-- Assignment --
Exactly the lines from the opening of the records through the line containing "spin-orbit coupling |" should be copied, with both included.

-- Data for analysis --
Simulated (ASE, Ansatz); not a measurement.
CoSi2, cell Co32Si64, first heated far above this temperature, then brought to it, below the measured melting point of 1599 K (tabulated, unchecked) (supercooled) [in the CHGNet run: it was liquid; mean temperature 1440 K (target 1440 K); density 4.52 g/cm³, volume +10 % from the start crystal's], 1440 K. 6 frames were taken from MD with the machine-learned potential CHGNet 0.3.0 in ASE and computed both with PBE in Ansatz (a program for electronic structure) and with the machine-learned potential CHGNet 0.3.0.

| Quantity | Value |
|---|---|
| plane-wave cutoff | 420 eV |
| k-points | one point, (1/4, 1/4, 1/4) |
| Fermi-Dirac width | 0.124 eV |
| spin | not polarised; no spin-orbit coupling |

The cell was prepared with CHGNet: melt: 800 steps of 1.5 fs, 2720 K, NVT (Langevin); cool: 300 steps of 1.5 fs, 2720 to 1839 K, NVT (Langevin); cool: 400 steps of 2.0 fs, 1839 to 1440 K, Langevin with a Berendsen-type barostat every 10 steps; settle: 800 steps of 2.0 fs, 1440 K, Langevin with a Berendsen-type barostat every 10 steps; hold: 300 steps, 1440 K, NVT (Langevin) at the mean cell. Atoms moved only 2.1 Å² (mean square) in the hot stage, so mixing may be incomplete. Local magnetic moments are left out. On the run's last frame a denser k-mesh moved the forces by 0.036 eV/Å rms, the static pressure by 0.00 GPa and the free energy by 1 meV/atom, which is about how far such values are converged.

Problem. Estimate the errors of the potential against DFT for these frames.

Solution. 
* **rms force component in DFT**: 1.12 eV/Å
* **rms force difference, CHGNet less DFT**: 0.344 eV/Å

-- Solution --
Simulated (ASE, Ansatz); not a measurement.
CoSi2, cell Co32Si64, first heated far above this temperature, then brought to it, below the measured melting point of 1599 K (tabulated, unchecked) (supercooled) [in the CHGNet run: it was liquid; mean temperature 1440 K (target 1440 K); density 4.52 g/cm³, volume +10 % from the start crystal's], 1440 K. 6 frames were taken from MD with the machine-learned potential CHGNet 0.3.0 in ASE and computed both with PBE in Ansatz (a program for electronic structure) and with the machine-learned potential CHGNet 0.3.0.

| Quantity | Value |
|---|---|
| plane-wave cutoff | 420 eV |
| k-points | one point, (1/4, 1/4, 1/4) |
| Fermi-Dirac width | 0.124 eV |
| spin | not polarised; no spin-orbit coupling |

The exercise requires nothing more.